Work order => Output the entries below exactly, from the first line to the line holding "8 | 18.73 | 0.07 |", both included.

Record extracts =>
>>>

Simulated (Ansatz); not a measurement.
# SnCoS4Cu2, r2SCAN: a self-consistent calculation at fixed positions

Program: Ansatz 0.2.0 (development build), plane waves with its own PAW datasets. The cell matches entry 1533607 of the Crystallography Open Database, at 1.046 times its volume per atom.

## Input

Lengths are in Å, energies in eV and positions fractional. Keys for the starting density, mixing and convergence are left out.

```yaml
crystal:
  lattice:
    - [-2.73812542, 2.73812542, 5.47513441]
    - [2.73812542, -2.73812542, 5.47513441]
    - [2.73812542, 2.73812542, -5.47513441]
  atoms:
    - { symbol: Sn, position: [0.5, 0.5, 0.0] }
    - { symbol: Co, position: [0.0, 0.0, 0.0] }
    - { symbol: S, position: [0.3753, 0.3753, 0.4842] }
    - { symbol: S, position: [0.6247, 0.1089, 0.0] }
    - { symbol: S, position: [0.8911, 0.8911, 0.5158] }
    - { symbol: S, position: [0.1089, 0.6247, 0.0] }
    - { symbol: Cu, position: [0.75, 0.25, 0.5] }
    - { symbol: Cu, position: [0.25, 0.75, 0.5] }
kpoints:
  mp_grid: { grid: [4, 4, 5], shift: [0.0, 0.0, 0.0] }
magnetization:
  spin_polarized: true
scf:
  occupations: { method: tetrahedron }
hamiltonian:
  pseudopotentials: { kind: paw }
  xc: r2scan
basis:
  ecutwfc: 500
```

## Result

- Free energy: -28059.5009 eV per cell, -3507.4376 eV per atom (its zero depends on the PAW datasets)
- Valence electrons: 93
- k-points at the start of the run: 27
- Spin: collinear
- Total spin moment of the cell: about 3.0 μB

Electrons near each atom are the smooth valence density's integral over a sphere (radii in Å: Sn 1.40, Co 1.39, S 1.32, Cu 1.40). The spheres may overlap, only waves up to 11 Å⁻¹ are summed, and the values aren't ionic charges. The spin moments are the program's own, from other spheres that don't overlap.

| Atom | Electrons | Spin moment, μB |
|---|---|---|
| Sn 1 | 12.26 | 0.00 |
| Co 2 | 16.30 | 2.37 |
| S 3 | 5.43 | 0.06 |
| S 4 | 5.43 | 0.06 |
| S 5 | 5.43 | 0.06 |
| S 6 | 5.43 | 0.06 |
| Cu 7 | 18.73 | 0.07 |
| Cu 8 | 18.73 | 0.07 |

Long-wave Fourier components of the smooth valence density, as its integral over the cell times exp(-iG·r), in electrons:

<<<

Answer section =>
Simulated (Ansatz); not a measurement.
# SnCoS4Cu2, r2SCAN: a self-consistent calculation at fixed positions

Program: Ansatz 0.2.0 (development build), plane waves with its own PAW datasets. The cell matches entry 1533607 of the Crystallography Open Database, at 1.046 times its volume per atom.

## Input

Lengths are in Å, energies in eV and positions fractional. Keys for the starting density, mixing and convergence are left out.

```yaml
crystal:
  lattice:
    - [-2.73812542, 2.73812542, 5.47513441]
    - [2.73812542, -2.73812542, 5.47513441]
    - [2.73812542, 2.73812542, -5.47513441]
  atoms:
    - { symbol: Sn, position: [0.5, 0.5, 0.0] }
    - { symbol: Co, position: [0.0, 0.0, 0.0] }
    - { symbol: S, position: [0.3753, 0.3753, 0.4842] }
    - { symbol: S, position: [0.6247, 0.1089, 0.0] }
    - { symbol: S, position: [0.8911, 0.8911, 0.5158] }
    - { symbol: S, position: [0.1089, 0.6247, 0.0] }
    - { symbol: Cu, position: [0.75, 0.25, 0.5] }
    - { symbol: Cu, position: [0.25, 0.75, 0.5] }
kpoints:
  mp_grid: { grid: [4, 4, 5], shift: [0.0, 0.0, 0.0] }
magnetization:
  spin_polarized: true
scf:
  occupations: { method: tetrahedron }
hamiltonian:
  pseudopotentials: { kind: paw }
  xc: r2scan
basis:
  ecutwfc: 500
```

## Result

- Free energy: -28059.5009 eV per cell, -3507.4376 eV per atom (its zero depends on the PAW datasets)
- Valence electrons: 93
- k-points at the start of the run: 27
- Spin: collinear
- Total spin moment of the cell: about 3.0 μB

Electrons near each atom are the smooth valence density's integral over a sphere (radii in Å: Sn 1.40, Co 1.39, S 1.32, Cu 1.40). The spheres may overlap, only waves up to 11 Å⁻¹ are summed, and the values aren't ionic charges. The spin moments are the program's own, from other spheres that don't overlap.

| Atom | Electrons | Spin moment, μB |
|---|---|---|
| Sn 1 | 12.26 | 0.00 |
| Co 2 | 16.30 | 2.37 |
| S 3 | 5.43 | 0.06 |
| S 4 | 5.43 | 0.06 |
| S 5 | 5.43 | 0.06 |
| S 6 | 5.43 | 0.06 |
| Cu 7 | 18.73 | 0.07 |
| Cu 8 | 18.73 | 0.07 |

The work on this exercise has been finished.